● ● ● ●
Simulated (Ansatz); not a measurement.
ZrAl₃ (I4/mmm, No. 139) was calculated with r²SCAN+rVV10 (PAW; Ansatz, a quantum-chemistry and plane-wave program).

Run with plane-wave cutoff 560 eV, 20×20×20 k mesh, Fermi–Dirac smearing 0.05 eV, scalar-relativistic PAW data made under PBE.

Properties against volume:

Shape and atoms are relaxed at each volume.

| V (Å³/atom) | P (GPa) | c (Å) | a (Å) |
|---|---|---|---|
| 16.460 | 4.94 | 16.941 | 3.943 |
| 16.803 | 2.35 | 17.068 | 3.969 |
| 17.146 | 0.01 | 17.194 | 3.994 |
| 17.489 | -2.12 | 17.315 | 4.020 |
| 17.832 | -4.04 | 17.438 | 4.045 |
● ● ● ●

Task item – Scan the listing above for the line that has "ZrAl₃ (I4/mmm, No.", then copy exactly from that line through the line that has "Shape and atoms are relaxed at each volume.".

Your response –
ZrAl₃ (I4/mmm, No. 139) was calculated with r²SCAN+rVV10 (PAW; Ansatz, a quantum-chemistry and plane-wave program).

Run with plane-wave cutoff 560 eV, 20×20×20 k mesh, Fermi–Dirac smearing 0.05 eV, scalar-relativistic PAW data made under PBE.

Properties against volume:

Shape and atoms are relaxed at each volume.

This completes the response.